= BRIEF =
Retype all of the data without changing a single word.

= DATA EXTRACTS =
# # # #

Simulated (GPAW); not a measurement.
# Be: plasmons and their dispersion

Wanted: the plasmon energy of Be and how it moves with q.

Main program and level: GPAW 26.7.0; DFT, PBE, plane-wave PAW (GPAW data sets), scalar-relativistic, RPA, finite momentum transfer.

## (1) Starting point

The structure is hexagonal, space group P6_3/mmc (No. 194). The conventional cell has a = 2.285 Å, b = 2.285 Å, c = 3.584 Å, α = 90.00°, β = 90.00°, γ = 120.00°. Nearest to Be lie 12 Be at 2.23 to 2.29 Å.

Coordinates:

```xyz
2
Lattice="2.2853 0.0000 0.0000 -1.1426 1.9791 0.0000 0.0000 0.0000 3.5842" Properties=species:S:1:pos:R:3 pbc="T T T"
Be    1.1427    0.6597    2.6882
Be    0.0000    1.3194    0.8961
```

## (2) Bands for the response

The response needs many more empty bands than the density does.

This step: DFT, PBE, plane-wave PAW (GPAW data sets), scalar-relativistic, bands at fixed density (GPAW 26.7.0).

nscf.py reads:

# # # #

= ANSWER SECTION =
Simulated (GPAW); not a measurement.
# Be: plasmons and their dispersion

Wanted: the plasmon energy of Be and how it moves with q.

Main program and level: GPAW 26.7.0; DFT, PBE, plane-wave PAW (GPAW data sets), scalar-relativistic, RPA, finite momentum transfer.

## (1) Starting point

The structure is hexagonal, space group P6_3/mmc (No. 194). The conventional cell has a = 2.285 Å, b = 2.285 Å, c = 3.584 Å, α = 90.00°, β = 90.00°, γ = 120.00°. Nearest to Be lie 12 Be at 2.23 to 2.29 Å.

Coordinates:

```xyz
2
Lattice="2.2853 0.0000 0.0000 -1.1426 1.9791 0.0000 0.0000 0.0000 3.5842" Properties=species:S:1:pos:R:3 pbc="T T T"
Be    1.1427    0.6597    2.6882
Be    0.0000    1.3194    0.8961
```

## (2) Bands for the response

The response needs many more empty bands than the density does.

This step: DFT, PBE, plane-wave PAW (GPAW data sets), scalar-relativistic, bands at fixed density (GPAW 26.7.0).

nscf.py reads:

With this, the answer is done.